_Activity_
Produce an exact copy of the lines below, starting at the first and ending with the line containing "6 further runs".

+===+

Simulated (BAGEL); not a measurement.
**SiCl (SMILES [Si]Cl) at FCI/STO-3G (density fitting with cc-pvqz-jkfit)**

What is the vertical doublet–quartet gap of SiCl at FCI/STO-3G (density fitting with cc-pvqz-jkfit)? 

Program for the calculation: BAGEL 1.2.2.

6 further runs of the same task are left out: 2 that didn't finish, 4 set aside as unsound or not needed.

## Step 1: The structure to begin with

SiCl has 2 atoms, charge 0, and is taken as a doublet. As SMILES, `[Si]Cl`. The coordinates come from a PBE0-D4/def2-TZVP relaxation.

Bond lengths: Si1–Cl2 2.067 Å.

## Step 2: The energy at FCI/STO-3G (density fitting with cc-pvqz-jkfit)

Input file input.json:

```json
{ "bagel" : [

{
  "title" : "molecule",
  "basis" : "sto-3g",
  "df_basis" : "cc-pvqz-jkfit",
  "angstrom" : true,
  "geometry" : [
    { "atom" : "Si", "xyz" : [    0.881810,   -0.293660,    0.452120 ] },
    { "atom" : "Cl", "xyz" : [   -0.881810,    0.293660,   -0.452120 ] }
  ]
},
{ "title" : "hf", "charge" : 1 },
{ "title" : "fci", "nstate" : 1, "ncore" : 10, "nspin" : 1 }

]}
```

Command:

+===+

_Task response_
Simulated (BAGEL); not a measurement.
**SiCl (SMILES [Si]Cl) at FCI/STO-3G (density fitting with cc-pvqz-jkfit)**

What is the vertical doublet–quartet gap of SiCl at FCI/STO-3G (density fitting with cc-pvqz-jkfit)? 

Program for the calculation: BAGEL 1.2.2.

6 further runs of the same task are left out: 2 that didn't finish, 4 set aside as unsound or not needed.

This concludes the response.